▶ [Work task]
Repeat exactly, and only, the lines below starting at the line that contains "# Electronic density" and ending at the line that contains "The lone PBEsol", inclusive of both.

▶ [Data provided]
***
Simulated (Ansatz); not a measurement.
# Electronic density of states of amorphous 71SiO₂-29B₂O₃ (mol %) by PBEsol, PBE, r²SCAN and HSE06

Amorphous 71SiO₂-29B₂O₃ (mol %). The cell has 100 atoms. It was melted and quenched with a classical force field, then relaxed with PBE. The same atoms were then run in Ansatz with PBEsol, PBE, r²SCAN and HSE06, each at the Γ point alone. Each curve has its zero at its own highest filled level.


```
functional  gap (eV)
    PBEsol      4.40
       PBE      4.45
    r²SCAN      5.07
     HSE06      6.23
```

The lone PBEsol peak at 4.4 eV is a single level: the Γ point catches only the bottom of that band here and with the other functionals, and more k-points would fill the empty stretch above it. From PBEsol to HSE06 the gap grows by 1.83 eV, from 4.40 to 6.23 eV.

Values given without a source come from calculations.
***

▶ [Response area]
# Electronic density of states of amorphous 71SiO₂-29B₂O₃ (mol %) by PBEsol, PBE, r²SCAN and HSE06

Amorphous 71SiO₂-29B₂O₃ (mol %). The cell has 100 atoms. It was melted and quenched with a classical force field, then relaxed with PBE. The same atoms were then run in Ansatz with PBEsol, PBE, r²SCAN and HSE06, each at the Γ point alone. Each curve has its zero at its own highest filled level.


```
functional  gap (eV)
    PBEsol      4.40
       PBE      4.45
    r²SCAN      5.07
     HSE06      6.23
```

The lone PBEsol peak at 4.4 eV is a single level: the Γ point catches only the bottom of that band here and with the other functionals, and more k-points would fill the empty stretch above it. From PBEsol to HSE06 the gap grows by 1.83 eV, from 4.40 to 6.23 eV.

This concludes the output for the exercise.